Taking the first line of the listing as the start and the line containing "F 8 | 6.68 |" as the end, reproduce everything in between exactly, both ends included.

● RECORDED INFORMATION:
........

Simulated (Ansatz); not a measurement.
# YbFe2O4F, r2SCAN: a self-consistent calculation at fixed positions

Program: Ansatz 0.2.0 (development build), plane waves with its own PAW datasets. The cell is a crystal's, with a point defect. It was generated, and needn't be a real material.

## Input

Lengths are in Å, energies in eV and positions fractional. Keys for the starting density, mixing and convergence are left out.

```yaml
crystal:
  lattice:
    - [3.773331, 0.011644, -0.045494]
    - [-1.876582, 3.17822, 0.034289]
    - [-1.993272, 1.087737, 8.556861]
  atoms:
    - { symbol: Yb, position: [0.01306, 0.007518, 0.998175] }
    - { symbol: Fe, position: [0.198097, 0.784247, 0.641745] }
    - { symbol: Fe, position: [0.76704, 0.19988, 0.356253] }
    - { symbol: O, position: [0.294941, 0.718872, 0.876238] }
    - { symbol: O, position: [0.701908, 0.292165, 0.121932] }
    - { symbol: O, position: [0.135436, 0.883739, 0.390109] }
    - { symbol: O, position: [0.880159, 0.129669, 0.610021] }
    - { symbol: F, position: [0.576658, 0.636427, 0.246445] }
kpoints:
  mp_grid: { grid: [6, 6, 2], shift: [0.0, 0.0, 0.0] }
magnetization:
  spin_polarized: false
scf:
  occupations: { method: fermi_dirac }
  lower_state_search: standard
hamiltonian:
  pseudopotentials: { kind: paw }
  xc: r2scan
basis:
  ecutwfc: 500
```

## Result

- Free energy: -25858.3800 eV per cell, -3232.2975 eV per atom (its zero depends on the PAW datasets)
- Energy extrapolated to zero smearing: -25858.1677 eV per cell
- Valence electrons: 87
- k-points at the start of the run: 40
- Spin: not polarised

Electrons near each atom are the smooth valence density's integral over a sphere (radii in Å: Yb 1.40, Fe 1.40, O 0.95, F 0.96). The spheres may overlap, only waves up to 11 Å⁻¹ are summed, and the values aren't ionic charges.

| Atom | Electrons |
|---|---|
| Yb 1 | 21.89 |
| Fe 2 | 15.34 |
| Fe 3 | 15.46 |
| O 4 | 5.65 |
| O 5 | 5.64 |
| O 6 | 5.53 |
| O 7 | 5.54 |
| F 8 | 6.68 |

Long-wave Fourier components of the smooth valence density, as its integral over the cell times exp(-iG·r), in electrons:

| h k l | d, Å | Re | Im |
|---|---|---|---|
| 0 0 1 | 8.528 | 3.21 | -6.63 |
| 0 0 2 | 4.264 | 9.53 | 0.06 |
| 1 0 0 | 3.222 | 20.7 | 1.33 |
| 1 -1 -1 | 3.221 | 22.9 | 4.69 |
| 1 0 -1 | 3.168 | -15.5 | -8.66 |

........

● ANSWER BOX:
Simulated (Ansatz); not a measurement.
# YbFe2O4F, r2SCAN: a self-consistent calculation at fixed positions

Program: Ansatz 0.2.0 (development build), plane waves with its own PAW datasets. The cell is a crystal's, with a point defect. It was generated, and needn't be a real material.

## Input

Lengths are in Å, energies in eV and positions fractional. Keys for the starting density, mixing and convergence are left out.

```yaml
crystal:
  lattice:
    - [3.773331, 0.011644, -0.045494]
    - [-1.876582, 3.17822, 0.034289]
    - [-1.993272, 1.087737, 8.556861]
  atoms:
    - { symbol: Yb, position: [0.01306, 0.007518, 0.998175] }
    - { symbol: Fe, position: [0.198097, 0.784247, 0.641745] }
    - { symbol: Fe, position: [0.76704, 0.19988, 0.356253] }
    - { symbol: O, position: [0.294941, 0.718872, 0.876238] }
    - { symbol: O, position: [0.701908, 0.292165, 0.121932] }
    - { symbol: O, position: [0.135436, 0.883739, 0.390109] }
    - { symbol: O, position: [0.880159, 0.129669, 0.610021] }
    - { symbol: F, position: [0.576658, 0.636427, 0.246445] }
kpoints:
  mp_grid: { grid: [6, 6, 2], shift: [0.0, 0.0, 0.0] }
magnetization:
  spin_polarized: false
scf:
  occupations: { method: fermi_dirac }
  lower_state_search: standard
hamiltonian:
  pseudopotentials: { kind: paw }
  xc: r2scan
basis:
  ecutwfc: 500
```

## Result

- Free energy: -25858.3800 eV per cell, -3232.2975 eV per atom (its zero depends on the PAW datasets)
- Energy extrapolated to zero smearing: -25858.1677 eV per cell
- Valence electrons: 87
- k-points at the start of the run: 40
- Spin: not polarised

Electrons near each atom are the smooth valence density's integral over a sphere (radii in Å: Yb 1.40, Fe 1.40, O 0.95, F 0.96). The spheres may overlap, only waves up to 11 Å⁻¹ are summed, and the values aren't ionic charges.

| Atom | Electrons |
|---|---|
| Yb 1 | 21.89 |
| Fe 2 | 15.34 |
| Fe 3 | 15.46 |
| O 4 | 5.65 |
| O 5 | 5.64 |
| O 6 | 5.53 |
| O 7 | 5.54 |
| F 8 | 6.68 |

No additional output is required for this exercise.